● **Work order**
Your output should be the lines of the entries below, exactly, from the first one through the line that holds "Gaps are read on the mesh.".

☆ ☆ ☆ ☆ ☆ ☆ ☆

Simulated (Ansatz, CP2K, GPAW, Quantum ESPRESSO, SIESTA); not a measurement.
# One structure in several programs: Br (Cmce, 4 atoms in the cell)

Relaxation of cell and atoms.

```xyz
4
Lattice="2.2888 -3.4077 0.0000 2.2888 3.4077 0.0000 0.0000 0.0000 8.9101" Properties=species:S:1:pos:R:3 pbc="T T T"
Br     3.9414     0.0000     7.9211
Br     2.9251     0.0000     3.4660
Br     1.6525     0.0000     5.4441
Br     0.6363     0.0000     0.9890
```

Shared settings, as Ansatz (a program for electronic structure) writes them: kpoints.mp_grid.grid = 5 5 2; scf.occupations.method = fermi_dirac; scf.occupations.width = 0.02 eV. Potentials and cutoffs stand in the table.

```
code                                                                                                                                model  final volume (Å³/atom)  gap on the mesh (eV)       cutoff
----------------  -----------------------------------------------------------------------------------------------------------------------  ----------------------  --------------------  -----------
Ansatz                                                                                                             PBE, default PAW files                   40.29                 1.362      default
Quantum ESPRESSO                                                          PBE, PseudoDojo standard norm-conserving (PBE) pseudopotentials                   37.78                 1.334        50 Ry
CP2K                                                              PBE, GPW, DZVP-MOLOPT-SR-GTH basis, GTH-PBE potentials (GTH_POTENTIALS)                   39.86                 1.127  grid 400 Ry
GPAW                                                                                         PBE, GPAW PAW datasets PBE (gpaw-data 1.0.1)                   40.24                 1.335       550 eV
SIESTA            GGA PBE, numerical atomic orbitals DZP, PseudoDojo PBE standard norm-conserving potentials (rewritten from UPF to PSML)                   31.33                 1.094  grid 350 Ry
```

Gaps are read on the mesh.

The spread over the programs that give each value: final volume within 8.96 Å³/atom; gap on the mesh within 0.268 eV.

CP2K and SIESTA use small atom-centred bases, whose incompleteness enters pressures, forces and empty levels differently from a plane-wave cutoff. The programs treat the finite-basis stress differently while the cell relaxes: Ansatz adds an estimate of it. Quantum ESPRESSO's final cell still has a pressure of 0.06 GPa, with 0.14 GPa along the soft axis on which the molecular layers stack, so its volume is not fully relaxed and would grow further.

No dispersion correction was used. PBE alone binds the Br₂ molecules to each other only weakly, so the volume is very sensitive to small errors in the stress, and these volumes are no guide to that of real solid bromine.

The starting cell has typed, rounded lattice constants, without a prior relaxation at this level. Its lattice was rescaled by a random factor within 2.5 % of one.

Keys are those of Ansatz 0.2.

☆ ☆ ☆ ☆ ☆ ☆ ☆

● **Task output**
Simulated (Ansatz, CP2K, GPAW, Quantum ESPRESSO, SIESTA); not a measurement.
# One structure in several programs: Br (Cmce, 4 atoms in the cell)

Relaxation of cell and atoms.

```xyz
4
Lattice="2.2888 -3.4077 0.0000 2.2888 3.4077 0.0000 0.0000 0.0000 8.9101" Properties=species:S:1:pos:R:3 pbc="T T T"
Br     3.9414     0.0000     7.9211
Br     2.9251     0.0000     3.4660
Br     1.6525     0.0000     5.4441
Br     0.6363     0.0000     0.9890
```

Shared settings, as Ansatz (a program for electronic structure) writes them: kpoints.mp_grid.grid = 5 5 2; scf.occupations.method = fermi_dirac; scf.occupations.width = 0.02 eV. Potentials and cutoffs stand in the table.

```
code                                                                                                                                model  final volume (Å³/atom)  gap on the mesh (eV)       cutoff
----------------  -----------------------------------------------------------------------------------------------------------------------  ----------------------  --------------------  -----------
Ansatz                                                                                                             PBE, default PAW files                   40.29                 1.362      default
Quantum ESPRESSO                                                          PBE, PseudoDojo standard norm-conserving (PBE) pseudopotentials                   37.78                 1.334        50 Ry
CP2K                                                              PBE, GPW, DZVP-MOLOPT-SR-GTH basis, GTH-PBE potentials (GTH_POTENTIALS)                   39.86                 1.127  grid 400 Ry
GPAW                                                                                         PBE, GPAW PAW datasets PBE (gpaw-data 1.0.1)                   40.24                 1.335       550 eV
SIESTA            GGA PBE, numerical atomic orbitals DZP, PseudoDojo PBE standard norm-conserving potentials (rewritten from UPF to PSML)                   31.33                 1.094  grid 350 Ry
```

Gaps are read on the mesh.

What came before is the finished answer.